## ASSIGNMENT
Each entry below has to be written out again without any change.

## SOURCE MATERIAL
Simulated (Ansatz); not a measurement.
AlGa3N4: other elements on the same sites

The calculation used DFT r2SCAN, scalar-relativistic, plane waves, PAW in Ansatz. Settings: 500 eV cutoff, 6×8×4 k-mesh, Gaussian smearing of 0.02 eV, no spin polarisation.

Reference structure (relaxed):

## EXPECTED ANSWER
Simulated (Ansatz); not a measurement.
AlGa3N4: other elements on the same sites

The calculation used DFT r2SCAN, scalar-relativistic, plane waves, PAW in Ansatz. Settings: 500 eV cutoff, 6×8×4 k-mesh, Gaussian smearing of 0.02 eV, no spin polarisation.

Reference structure (relaxed):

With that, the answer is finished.